> Task item
Reproduce the entries from their first line up to and including the line with "## (1) Starting point". Leave out everything after it.

> Supplied material
★ ★ ★

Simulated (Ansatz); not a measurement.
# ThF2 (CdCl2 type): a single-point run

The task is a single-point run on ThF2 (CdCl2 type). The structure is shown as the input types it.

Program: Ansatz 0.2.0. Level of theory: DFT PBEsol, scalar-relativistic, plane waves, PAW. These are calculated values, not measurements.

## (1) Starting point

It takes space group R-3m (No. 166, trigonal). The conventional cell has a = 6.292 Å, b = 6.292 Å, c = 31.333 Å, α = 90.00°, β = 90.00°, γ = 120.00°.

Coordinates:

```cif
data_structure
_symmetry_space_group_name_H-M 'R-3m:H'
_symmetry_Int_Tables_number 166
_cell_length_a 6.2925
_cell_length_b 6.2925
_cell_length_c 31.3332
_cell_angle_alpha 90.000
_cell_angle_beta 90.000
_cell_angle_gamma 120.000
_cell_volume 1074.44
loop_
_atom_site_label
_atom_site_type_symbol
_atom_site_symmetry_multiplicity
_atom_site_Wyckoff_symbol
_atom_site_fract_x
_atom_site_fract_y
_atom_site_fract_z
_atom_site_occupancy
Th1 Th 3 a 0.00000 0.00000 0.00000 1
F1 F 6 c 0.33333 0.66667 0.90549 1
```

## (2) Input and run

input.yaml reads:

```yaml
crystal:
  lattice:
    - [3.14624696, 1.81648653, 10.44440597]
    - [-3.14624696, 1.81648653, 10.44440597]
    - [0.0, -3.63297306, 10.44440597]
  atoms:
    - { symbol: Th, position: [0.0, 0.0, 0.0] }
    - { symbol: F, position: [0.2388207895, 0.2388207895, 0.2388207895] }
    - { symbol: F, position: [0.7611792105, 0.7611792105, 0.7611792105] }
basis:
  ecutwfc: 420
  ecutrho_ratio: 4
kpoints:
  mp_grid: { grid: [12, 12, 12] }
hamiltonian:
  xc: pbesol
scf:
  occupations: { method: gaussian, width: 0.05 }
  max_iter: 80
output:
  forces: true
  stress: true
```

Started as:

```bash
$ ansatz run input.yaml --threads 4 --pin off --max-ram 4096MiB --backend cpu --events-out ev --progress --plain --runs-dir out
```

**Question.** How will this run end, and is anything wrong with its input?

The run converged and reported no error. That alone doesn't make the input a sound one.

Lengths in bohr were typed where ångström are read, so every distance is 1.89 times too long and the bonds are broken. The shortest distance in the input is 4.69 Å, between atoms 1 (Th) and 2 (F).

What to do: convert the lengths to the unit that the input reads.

★ ★ ★

> Solution
Simulated (Ansatz); not a measurement.
# ThF2 (CdCl2 type): a single-point run

The task is a single-point run on ThF2 (CdCl2 type). The structure is shown as the input types it.

Program: Ansatz 0.2.0. Level of theory: DFT PBEsol, scalar-relativistic, plane waves, PAW. These are calculated values, not measurements.

## (1) Starting point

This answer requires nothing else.